+++ Input data +++

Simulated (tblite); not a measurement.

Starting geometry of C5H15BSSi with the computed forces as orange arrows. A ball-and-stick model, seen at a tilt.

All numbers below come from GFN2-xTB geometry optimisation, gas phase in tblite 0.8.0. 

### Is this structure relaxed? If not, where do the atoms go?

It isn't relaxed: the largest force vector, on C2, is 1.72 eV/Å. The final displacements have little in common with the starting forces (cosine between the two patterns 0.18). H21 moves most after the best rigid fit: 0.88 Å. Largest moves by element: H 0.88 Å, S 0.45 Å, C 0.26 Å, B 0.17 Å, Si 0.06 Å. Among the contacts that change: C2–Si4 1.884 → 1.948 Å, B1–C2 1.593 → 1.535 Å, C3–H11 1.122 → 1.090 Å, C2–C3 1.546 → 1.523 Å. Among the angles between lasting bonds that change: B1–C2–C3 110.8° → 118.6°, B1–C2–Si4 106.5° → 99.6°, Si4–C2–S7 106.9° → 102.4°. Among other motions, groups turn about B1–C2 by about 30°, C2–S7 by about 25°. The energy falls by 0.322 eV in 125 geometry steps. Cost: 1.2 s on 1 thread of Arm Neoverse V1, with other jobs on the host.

+++

Task item: What you return should be the lines from the start of the data through the line with "### Is this", quoted exactly and nothing more.

Worked solution:
Simulated (tblite); not a measurement.

Starting geometry of C5H15BSSi with the computed forces as orange arrows. A ball-and-stick model, seen at a tilt.

All numbers below come from GFN2-xTB geometry optimisation, gas phase in tblite 0.8.0. 

### Is this structure relaxed? If not, where do the atoms go?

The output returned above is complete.